**Work order:** Each entry that follows should be written again verbatim.

**Recorded data:**
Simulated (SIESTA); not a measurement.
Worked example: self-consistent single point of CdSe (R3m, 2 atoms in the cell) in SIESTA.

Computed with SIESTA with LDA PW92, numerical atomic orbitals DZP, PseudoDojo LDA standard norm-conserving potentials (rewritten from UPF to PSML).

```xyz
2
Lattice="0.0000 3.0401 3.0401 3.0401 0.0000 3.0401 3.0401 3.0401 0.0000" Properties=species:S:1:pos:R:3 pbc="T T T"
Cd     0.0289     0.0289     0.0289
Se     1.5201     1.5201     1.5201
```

**Response area:**
Simulated (SIESTA); not a measurement.
Worked example: self-consistent single point of CdSe (R3m, 2 atoms in the cell) in SIESTA.

Computed with SIESTA with LDA PW92, numerical atomic orbitals DZP, PseudoDojo LDA standard norm-conserving potentials (rewritten from UPF to PSML).

```xyz
2
Lattice="0.0000 3.0401 3.0401 3.0401 0.0000 3.0401 3.0401 3.0401 0.0000" Properties=species:S:1:pos:R:3 pbc="T T T"
Cd     0.0289     0.0289     0.0289
Se     1.5201     1.5201     1.5201
```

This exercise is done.